Work request ->
Could you write out every entry exactly as it stands?

Source data ->
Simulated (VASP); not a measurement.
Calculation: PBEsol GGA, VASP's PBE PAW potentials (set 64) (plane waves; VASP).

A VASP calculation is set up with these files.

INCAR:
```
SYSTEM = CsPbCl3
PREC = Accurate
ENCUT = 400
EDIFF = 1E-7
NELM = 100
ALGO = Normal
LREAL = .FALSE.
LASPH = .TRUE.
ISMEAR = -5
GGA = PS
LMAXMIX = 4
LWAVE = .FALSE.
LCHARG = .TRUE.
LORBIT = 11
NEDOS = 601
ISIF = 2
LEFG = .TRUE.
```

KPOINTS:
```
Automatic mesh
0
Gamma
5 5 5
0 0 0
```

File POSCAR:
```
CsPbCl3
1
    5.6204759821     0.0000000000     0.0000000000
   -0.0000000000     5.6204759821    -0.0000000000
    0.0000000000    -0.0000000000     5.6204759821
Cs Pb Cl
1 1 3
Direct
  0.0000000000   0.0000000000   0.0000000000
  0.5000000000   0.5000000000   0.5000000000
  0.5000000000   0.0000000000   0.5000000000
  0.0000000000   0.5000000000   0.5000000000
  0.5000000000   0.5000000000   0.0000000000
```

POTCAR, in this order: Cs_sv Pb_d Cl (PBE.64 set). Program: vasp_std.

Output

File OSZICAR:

Exercise output ->
Simulated (VASP); not a measurement.
Calculation: PBEsol GGA, VASP's PBE PAW potentials (set 64) (plane waves; VASP).

A VASP calculation is set up with these files.

INCAR:
```
SYSTEM = CsPbCl3
PREC = Accurate
ENCUT = 400
EDIFF = 1E-7
NELM = 100
ALGO = Normal
LREAL = .FALSE.
LASPH = .TRUE.
ISMEAR = -5
GGA = PS
LMAXMIX = 4
LWAVE = .FALSE.
LCHARG = .TRUE.
LORBIT = 11
NEDOS = 601
ISIF = 2
LEFG = .TRUE.
```

KPOINTS:
```
Automatic mesh
0
Gamma
5 5 5
0 0 0
```

File POSCAR:
```
CsPbCl3
1
    5.6204759821     0.0000000000     0.0000000000
   -0.0000000000     5.6204759821    -0.0000000000
    0.0000000000    -0.0000000000     5.6204759821
Cs Pb Cl
1 1 3
Direct
  0.0000000000   0.0000000000   0.0000000000
  0.5000000000   0.5000000000   0.5000000000
  0.5000000000   0.0000000000   0.5000000000
  0.0000000000   0.5000000000   0.5000000000
  0.5000000000   0.5000000000   0.0000000000
```

POTCAR, in this order: Cs_sv Pb_d Cl (PBE.64 set). Program: vasp_std.

Output

File OSZICAR:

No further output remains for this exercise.